** Opening INPUT DATA block **

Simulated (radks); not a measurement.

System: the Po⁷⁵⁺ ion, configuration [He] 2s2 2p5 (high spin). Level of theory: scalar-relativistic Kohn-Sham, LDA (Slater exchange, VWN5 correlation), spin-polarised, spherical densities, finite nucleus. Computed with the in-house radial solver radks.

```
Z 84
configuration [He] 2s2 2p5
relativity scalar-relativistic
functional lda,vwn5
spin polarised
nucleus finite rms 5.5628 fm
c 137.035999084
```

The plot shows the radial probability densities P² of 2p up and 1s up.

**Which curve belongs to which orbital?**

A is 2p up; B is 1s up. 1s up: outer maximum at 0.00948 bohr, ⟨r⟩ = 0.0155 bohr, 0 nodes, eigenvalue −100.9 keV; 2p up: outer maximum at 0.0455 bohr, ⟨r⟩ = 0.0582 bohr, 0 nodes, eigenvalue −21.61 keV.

** Closing INPUT DATA block **

- _WORK ITEM_
Above are records; repeat only the lines starting at the line with "The plot shows" and ending at the line with "to which orbital?**", exactly as they appear, both included.

- _RESPONSE_
The plot shows the radial probability densities P² of 2p up and 1s up.

**Which curve belongs to which orbital?**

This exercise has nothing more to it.